DATASET EXCERPTS |
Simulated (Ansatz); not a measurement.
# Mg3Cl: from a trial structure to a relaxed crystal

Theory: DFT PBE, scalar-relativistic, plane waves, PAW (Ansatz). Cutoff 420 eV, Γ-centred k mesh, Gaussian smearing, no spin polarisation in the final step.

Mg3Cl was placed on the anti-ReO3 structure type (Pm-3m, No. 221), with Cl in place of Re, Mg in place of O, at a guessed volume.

REQUIRED ACTION | Repeat the data above exactly.

TASK RESPONSE |
Simulated (Ansatz); not a measurement.
# Mg3Cl: from a trial structure to a relaxed crystal

Theory: DFT PBE, scalar-relativistic, plane waves, PAW (Ansatz). Cutoff 420 eV, Γ-centred k mesh, Gaussian smearing, no spin polarisation in the final step.

Mg3Cl was placed on the anti-ReO3 structure type (Pm-3m, No. 221), with Cl in place of Re, Mg in place of O, at a guessed volume.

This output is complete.